» REQUIREMENT
Each line in the listing is to be restated exactly.

» SUPPLIED INFORMATION
################

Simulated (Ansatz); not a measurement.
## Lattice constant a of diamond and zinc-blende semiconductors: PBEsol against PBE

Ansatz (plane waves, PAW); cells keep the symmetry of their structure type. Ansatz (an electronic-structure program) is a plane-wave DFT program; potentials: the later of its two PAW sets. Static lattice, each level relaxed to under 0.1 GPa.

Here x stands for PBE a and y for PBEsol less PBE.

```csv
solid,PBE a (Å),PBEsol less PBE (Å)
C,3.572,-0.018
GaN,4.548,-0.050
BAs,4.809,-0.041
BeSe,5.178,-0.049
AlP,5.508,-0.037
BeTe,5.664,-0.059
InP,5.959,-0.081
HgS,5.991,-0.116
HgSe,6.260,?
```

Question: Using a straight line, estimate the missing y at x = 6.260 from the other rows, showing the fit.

################

» TASK SOLUTION
Simulated (Ansatz); not a measurement.
## Lattice constant a of diamond and zinc-blende semiconductors: PBEsol against PBE

Ansatz (plane waves, PAW); cells keep the symmetry of their structure type. Ansatz (an electronic-structure program) is a plane-wave DFT program; potentials: the later of its two PAW sets. Static lattice, each level relaxed to under 0.1 GPa.

Here x stands for PBE a and y for PBEsol less PBE.

```csv
solid,PBE a (Å),PBEsol less PBE (Å)
C,3.572,-0.018
GaN,4.548,-0.050
BAs,4.809,-0.041
BeSe,5.178,-0.049
AlP,5.508,-0.037
BeTe,5.664,-0.059
InP,5.959,-0.081
HgS,5.991,-0.116
HgSe,6.260,?
```

Question: Using a straight line, estimate the missing y at x = 6.260 from the other rows, showing the fit.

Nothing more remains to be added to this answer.